▸ Source data
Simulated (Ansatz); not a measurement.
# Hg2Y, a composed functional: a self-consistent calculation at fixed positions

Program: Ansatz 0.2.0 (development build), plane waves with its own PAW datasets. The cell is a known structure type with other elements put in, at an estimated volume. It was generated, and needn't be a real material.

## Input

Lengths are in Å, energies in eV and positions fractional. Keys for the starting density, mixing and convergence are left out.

▸ Work request
Every entry should be output exactly as written, please.

▸ Response area
Simulated (Ansatz); not a measurement.
# Hg2Y, a composed functional: a self-consistent calculation at fixed positions

Program: Ansatz 0.2.0 (development build), plane waves with its own PAW datasets. The cell is a known structure type with other elements put in, at an estimated volume. It was generated, and needn't be a real material.

## Input

Lengths are in Å, energies in eV and positions fractional. Keys for the starting density, mixing and convergence are left out.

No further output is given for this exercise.